## Assignment
Reproduce the first line of the material below and each line after it, exactly, through the line containing "the level PBE.", and give nothing more.

## Extracted data
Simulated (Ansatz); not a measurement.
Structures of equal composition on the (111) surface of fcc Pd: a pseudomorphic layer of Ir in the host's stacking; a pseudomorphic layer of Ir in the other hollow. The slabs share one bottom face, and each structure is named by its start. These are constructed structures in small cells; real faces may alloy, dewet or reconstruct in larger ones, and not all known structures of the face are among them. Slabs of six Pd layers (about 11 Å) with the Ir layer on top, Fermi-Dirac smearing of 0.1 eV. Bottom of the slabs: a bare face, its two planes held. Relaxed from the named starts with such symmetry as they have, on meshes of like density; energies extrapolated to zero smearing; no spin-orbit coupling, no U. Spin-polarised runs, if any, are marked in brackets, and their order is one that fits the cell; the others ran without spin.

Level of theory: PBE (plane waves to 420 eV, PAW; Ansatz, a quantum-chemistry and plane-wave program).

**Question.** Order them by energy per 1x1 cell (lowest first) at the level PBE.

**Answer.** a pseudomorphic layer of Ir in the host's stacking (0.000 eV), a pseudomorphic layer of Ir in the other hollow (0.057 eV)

## Your solution
Simulated (Ansatz); not a measurement.
Structures of equal composition on the (111) surface of fcc Pd: a pseudomorphic layer of Ir in the host's stacking; a pseudomorphic layer of Ir in the other hollow. The slabs share one bottom face, and each structure is named by its start. These are constructed structures in small cells; real faces may alloy, dewet or reconstruct in larger ones, and not all known structures of the face are among them. Slabs of six Pd layers (about 11 Å) with the Ir layer on top, Fermi-Dirac smearing of 0.1 eV. Bottom of the slabs: a bare face, its two planes held. Relaxed from the named starts with such symmetry as they have, on meshes of like density; energies extrapolated to zero smearing; no spin-orbit coupling, no U. Spin-polarised runs, if any, are marked in brackets, and their order is one that fits the cell; the others ran without spin.

Level of theory: PBE (plane waves to 420 eV, PAW; Ansatz, a quantum-chemistry and plane-wave program).

**Question.** Order them by energy per 1x1 cell (lowest first) at the level PBE.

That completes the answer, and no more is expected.